**ASSIGNED TASK:** In your answer, every line of the records should be written out exactly.

☆ ☆ ☆
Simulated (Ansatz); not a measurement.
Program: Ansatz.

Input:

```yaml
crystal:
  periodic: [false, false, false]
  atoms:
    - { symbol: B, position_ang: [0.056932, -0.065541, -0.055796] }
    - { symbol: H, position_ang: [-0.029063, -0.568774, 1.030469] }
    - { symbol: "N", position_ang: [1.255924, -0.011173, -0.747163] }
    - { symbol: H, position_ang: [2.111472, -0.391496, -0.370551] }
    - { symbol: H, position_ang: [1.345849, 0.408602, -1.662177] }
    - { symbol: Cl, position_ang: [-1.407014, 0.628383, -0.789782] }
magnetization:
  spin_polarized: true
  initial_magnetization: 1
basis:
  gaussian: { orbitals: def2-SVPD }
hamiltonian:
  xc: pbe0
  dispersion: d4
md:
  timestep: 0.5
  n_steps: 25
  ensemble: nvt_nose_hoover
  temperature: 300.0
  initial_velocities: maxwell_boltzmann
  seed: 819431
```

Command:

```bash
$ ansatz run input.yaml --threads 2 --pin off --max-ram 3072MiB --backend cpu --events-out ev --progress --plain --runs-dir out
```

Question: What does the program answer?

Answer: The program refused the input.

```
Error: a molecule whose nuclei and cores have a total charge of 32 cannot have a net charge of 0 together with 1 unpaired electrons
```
☆ ☆ ☆

**ANSWER SECTION:**
Simulated (Ansatz); not a measurement.
Program: Ansatz.

Input:

```yaml
crystal:
  periodic: [false, false, false]
  atoms:
    - { symbol: B, position_ang: [0.056932, -0.065541, -0.055796] }
    - { symbol: H, position_ang: [-0.029063, -0.568774, 1.030469] }
    - { symbol: "N", position_ang: [1.255924, -0.011173, -0.747163] }
    - { symbol: H, position_ang: [2.111472, -0.391496, -0.370551] }
    - { symbol: H, position_ang: [1.345849, 0.408602, -1.662177] }
    - { symbol: Cl, position_ang: [-1.407014, 0.628383, -0.789782] }
magnetization:
  spin_polarized: true
  initial_magnetization: 1
basis:
  gaussian: { orbitals: def2-SVPD }
hamiltonian:
  xc: pbe0
  dispersion: d4
md:
  timestep: 0.5
  n_steps: 25
  ensemble: nvt_nose_hoover
  temperature: 300.0
  initial_velocities: maxwell_boltzmann
  seed: 819431
```

Command:

```bash
$ ansatz run input.yaml --threads 2 --pin off --max-ram 3072MiB --backend cpu --events-out ev --progress --plain --runs-dir out
```

Question: What does the program answer?

Answer: The program refused the input.

```
Error: a molecule whose nuclei and cores have a total charge of 32 cannot have a net charge of 0 together with 1 unpaired electrons
```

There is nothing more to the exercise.